# Work order
Return all the entries. Match them word for word.

....................

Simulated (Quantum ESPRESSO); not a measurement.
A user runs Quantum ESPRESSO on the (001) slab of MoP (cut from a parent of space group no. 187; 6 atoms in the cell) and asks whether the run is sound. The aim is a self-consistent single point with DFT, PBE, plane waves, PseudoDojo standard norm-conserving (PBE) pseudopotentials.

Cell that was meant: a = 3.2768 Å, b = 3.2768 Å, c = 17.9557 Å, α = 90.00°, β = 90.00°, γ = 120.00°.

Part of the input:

....................

# Task solution
Simulated (Quantum ESPRESSO); not a measurement.
A user runs Quantum ESPRESSO on the (001) slab of MoP (cut from a parent of space group no. 187; 6 atoms in the cell) and asks whether the run is sound. The aim is a self-consistent single point with DFT, PBE, plane waves, PseudoDojo standard norm-conserving (PBE) pseudopotentials.

Cell that was meant: a = 3.2768 Å, b = 3.2768 Å, c = 17.9557 Å, α = 90.00°, β = 90.00°, γ = 120.00°.

Part of the input:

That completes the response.